Assigned task
Restate the records so that not a single word differs.

=== Section Start ===

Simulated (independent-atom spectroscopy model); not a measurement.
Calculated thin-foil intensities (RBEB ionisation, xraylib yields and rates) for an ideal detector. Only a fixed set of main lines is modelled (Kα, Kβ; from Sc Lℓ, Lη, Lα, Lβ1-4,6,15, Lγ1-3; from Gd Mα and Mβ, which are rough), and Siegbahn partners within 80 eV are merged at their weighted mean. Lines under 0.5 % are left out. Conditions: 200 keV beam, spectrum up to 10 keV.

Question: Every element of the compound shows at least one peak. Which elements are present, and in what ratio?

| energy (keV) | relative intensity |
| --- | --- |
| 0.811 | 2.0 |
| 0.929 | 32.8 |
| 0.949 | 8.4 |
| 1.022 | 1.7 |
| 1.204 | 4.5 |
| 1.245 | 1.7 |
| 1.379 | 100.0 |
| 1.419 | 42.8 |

=== Section End ===

Task solution
Simulated (independent-atom spectroscopy model); not a measurement.
Calculated thin-foil intensities (RBEB ionisation, xraylib yields and rates) for an ideal detector. Only a fixed set of main lines is modelled (Kα, Kβ; from Sc Lℓ, Lη, Lα, Lβ1-4,6,15, Lγ1-3; from Gd Mα and Mβ, which are rough), and Siegbahn partners within 80 eV are merged at their weighted mean. Lines under 0.5 % are left out. Conditions: 200 keV beam, spectrum up to 10 keV.

Question: Every element of the compound shows at least one peak. Which elements are present, and in what ratio?

| energy (keV) | relative intensity |
| --- | --- |
| 0.811 | 2.0 |
| 0.929 | 32.8 |
| 0.949 | 8.4 |
| 1.022 | 1.7 |
| 1.204 | 4.5 |
| 1.245 | 1.7 |
| 1.379 | 100.0 |
| 1.419 | 42.8 |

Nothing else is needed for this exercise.